**Action item:** Faithfully repeat all of the records, as they are written below.

**Provided information:**
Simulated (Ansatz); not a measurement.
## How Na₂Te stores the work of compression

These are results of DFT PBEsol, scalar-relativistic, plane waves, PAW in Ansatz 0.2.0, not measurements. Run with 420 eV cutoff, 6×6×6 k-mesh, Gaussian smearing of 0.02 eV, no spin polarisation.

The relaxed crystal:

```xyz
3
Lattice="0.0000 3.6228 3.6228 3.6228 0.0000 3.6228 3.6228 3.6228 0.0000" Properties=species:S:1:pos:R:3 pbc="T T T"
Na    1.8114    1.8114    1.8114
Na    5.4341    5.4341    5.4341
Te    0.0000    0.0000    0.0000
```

**Task result:**
Simulated (Ansatz); not a measurement.
## How Na₂Te stores the work of compression

These are results of DFT PBEsol, scalar-relativistic, plane waves, PAW in Ansatz 0.2.0, not measurements. Run with 420 eV cutoff, 6×6×6 k-mesh, Gaussian smearing of 0.02 eV, no spin polarisation.

The relaxed crystal:

```xyz
3
Lattice="0.0000 3.6228 3.6228 3.6228 0.0000 3.6228 3.6228 3.6228 0.0000" Properties=species:S:1:pos:R:3 pbc="T T T"
Na    1.8114    1.8114    1.8114
Na    5.4341    5.4341    5.4341
Te    0.0000    0.0000    0.0000
```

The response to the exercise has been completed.